-- Information shown follows --

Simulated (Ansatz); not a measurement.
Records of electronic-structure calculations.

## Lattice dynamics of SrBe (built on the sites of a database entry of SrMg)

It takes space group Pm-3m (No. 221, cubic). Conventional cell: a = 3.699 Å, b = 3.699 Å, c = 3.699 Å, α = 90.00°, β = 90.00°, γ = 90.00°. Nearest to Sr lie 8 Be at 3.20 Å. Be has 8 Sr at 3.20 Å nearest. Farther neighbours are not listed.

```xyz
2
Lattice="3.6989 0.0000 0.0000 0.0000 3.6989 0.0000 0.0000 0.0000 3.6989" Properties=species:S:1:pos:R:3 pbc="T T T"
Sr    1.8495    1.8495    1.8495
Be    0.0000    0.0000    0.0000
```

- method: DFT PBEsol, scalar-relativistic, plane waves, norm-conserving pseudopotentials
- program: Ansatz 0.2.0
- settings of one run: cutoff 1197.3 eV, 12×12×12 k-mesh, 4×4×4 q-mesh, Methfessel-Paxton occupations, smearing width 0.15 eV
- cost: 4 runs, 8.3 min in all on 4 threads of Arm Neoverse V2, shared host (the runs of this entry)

-- Information shown concluded --

## Action item
The response has to match the records above word for word.

## Written solution
Simulated (Ansatz); not a measurement.
Records of electronic-structure calculations.

## Lattice dynamics of SrBe (built on the sites of a database entry of SrMg)

It takes space group Pm-3m (No. 221, cubic). Conventional cell: a = 3.699 Å, b = 3.699 Å, c = 3.699 Å, α = 90.00°, β = 90.00°, γ = 90.00°. Nearest to Sr lie 8 Be at 3.20 Å. Be has 8 Sr at 3.20 Å nearest. Farther neighbours are not listed.

```xyz
2
Lattice="3.6989 0.0000 0.0000 0.0000 3.6989 0.0000 0.0000 0.0000 3.6989" Properties=species:S:1:pos:R:3 pbc="T T T"
Sr    1.8495    1.8495    1.8495
Be    0.0000    0.0000    0.0000
```

- method: DFT PBEsol, scalar-relativistic, plane waves, norm-conserving pseudopotentials
- program: Ansatz 0.2.0
- settings of one run: cutoff 1197.3 eV, 12×12×12 k-mesh, 4×4×4 q-mesh, Methfessel-Paxton occupations, smearing width 0.15 eV
- cost: 4 runs, 8.3 min in all on 4 threads of Arm Neoverse V2, shared host (the runs of this entry)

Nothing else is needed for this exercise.